● RECORD SET
━━━
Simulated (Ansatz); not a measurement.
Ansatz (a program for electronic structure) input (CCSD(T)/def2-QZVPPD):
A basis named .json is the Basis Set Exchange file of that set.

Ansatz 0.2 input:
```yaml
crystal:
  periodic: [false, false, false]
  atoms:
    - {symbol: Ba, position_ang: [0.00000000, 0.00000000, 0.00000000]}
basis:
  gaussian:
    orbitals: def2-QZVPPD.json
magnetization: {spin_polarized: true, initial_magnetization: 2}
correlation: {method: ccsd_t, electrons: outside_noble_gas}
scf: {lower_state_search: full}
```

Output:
━━━

Exactly as written above, copy every line.

● TASK RESPONSE
Simulated (Ansatz); not a measurement.
Ansatz (a program for electronic structure) input (CCSD(T)/def2-QZVPPD):
A basis named .json is the Basis Set Exchange file of that set.

Ansatz 0.2 input:
```yaml
crystal:
  periodic: [false, false, false]
  atoms:
    - {symbol: Ba, position_ang: [0.00000000, 0.00000000, 0.00000000]}
basis:
  gaussian:
    orbitals: def2-QZVPPD.json
magnetization: {spin_polarized: true, initial_magnetization: 2}
correlation: {method: ccsd_t, electrons: outside_noble_gas}
scf: {lower_state_search: full}
```

Output:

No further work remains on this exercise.